BEGIN
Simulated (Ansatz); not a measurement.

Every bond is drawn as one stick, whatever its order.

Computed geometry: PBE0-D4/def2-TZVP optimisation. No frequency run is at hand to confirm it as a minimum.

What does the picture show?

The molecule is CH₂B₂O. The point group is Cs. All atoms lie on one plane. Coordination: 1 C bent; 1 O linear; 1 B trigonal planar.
END

• [WORK TASK]: Starting at the line above that contains "Computed geometry: PBE0-D4/def2-TZVP", repeat each line exactly up to and including the line that contains "What does the picture show?", and stop there.

• [EXERCISE RESPONSE]:
Computed geometry: PBE0-D4/def2-TZVP optimisation. No frequency run is at hand to confirm it as a minimum.

What does the picture show?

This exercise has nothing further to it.